________________
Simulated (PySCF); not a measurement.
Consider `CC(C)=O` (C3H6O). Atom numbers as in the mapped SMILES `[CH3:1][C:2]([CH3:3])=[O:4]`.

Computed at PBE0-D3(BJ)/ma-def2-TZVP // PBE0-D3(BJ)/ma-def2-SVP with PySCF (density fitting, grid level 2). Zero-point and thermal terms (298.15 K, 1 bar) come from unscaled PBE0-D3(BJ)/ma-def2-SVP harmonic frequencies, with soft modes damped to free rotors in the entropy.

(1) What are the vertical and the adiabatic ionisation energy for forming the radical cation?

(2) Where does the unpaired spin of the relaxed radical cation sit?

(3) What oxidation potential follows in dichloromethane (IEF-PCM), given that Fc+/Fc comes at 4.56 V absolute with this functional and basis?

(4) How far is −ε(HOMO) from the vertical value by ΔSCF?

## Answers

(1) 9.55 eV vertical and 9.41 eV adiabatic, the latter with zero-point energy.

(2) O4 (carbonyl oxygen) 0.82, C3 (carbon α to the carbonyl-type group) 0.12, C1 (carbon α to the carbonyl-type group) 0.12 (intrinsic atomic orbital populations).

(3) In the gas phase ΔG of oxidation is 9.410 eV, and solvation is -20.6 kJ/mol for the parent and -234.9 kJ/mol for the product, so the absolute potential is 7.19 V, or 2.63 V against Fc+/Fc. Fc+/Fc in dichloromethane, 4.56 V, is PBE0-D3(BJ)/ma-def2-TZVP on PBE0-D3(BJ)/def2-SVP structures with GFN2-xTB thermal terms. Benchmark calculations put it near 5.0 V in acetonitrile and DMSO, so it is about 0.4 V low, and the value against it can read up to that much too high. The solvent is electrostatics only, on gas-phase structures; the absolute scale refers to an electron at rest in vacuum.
________________

WORK REQUEST: Return the material exactly as it stands above, but only from its first line to the line containing "(3) What oxidation", both ends included.

WRITTEN RESPONSE:
Simulated (PySCF); not a measurement.
Consider `CC(C)=O` (C3H6O). Atom numbers as in the mapped SMILES `[CH3:1][C:2]([CH3:3])=[O:4]`.

Computed at PBE0-D3(BJ)/ma-def2-TZVP // PBE0-D3(BJ)/ma-def2-SVP with PySCF (density fitting, grid level 2). Zero-point and thermal terms (298.15 K, 1 bar) come from unscaled PBE0-D3(BJ)/ma-def2-SVP harmonic frequencies, with soft modes damped to free rotors in the entropy.

(1) What are the vertical and the adiabatic ionisation energy for forming the radical cation?

(2) Where does the unpaired spin of the relaxed radical cation sit?

(3) What oxidation potential follows in dichloromethane (IEF-PCM), given that Fc+/Fc comes at 4.56 V absolute with this functional and basis?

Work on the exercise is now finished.